=== Action item ===
Set down every entry again, exactly as it appears.

=== Data to examine ===
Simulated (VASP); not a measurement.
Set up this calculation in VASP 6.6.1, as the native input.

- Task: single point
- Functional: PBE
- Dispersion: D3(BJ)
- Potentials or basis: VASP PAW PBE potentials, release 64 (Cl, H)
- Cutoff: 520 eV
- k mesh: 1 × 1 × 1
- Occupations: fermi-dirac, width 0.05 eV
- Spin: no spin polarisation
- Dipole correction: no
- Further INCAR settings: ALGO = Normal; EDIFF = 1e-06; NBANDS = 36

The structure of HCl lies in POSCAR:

=== Written response ===
Simulated (VASP); not a measurement.
Set up this calculation in VASP 6.6.1, as the native input.

- Task: single point
- Functional: PBE
- Dispersion: D3(BJ)
- Potentials or basis: VASP PAW PBE potentials, release 64 (Cl, H)
- Cutoff: 520 eV
- k mesh: 1 × 1 × 1
- Occupations: fermi-dirac, width 0.05 eV
- Spin: no spin polarisation
- Dipole correction: no
- Further INCAR settings: ALGO = Normal; EDIFF = 1e-06; NBANDS = 36

The structure of HCl lies in POSCAR:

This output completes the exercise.